■ ASSIGNMENT
Please write the following entries out once more, exactly.

··· DATASET ENTRIES

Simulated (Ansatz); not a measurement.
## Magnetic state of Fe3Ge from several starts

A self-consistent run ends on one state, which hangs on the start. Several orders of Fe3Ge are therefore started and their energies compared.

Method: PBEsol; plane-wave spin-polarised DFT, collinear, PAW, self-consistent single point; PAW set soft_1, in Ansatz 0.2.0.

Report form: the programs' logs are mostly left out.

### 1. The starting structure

······

■ YOUR SOLUTION
Simulated (Ansatz); not a measurement.
## Magnetic state of Fe3Ge from several starts

A self-consistent run ends on one state, which hangs on the start. Several orders of Fe3Ge are therefore started and their energies compared.

Method: PBEsol; plane-wave spin-polarised DFT, collinear, PAW, self-consistent single point; PAW set soft_1, in Ansatz 0.2.0.

Report form: the programs' logs are mostly left out.

### 1. The starting structure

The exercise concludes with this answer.